## Data under study
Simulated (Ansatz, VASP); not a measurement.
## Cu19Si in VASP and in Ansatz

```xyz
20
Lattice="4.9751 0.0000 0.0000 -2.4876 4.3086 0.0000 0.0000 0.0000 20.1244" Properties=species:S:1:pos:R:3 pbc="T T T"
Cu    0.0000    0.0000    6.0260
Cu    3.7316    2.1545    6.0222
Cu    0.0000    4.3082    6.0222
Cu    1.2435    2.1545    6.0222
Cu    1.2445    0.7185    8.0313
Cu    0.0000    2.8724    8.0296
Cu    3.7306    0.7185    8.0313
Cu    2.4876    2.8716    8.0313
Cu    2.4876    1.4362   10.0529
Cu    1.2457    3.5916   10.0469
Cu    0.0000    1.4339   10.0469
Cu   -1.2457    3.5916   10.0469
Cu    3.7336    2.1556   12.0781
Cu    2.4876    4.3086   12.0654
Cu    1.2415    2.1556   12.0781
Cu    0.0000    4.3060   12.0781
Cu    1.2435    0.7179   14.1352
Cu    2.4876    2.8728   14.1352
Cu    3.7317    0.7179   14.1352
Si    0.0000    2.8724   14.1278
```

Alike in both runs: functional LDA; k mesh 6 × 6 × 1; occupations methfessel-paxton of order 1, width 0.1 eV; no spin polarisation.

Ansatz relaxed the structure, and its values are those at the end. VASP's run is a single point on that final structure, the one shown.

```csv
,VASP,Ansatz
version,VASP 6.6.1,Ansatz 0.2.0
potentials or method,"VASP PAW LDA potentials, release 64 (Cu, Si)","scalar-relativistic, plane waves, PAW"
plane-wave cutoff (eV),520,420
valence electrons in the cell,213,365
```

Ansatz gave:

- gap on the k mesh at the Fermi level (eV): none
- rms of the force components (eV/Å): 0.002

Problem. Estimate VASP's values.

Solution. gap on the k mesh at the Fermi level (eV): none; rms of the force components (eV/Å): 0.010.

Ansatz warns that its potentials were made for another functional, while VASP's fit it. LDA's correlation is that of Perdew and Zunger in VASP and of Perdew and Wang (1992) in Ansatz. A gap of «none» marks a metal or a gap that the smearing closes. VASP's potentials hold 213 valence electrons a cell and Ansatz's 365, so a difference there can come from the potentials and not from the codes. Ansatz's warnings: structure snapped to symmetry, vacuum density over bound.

## Work request
Copy the entries above exactly, but only from the line holding "- rms of the force components (eV/Å): 0.002" through the line holding "Solution. gap on", both included.

## Written answer
- rms of the force components (eV/Å): 0.002

Problem. Estimate VASP's values.

Solution. gap on the k mesh at the Fermi level (eV): none; rms of the force components (eV/Å): 0.010.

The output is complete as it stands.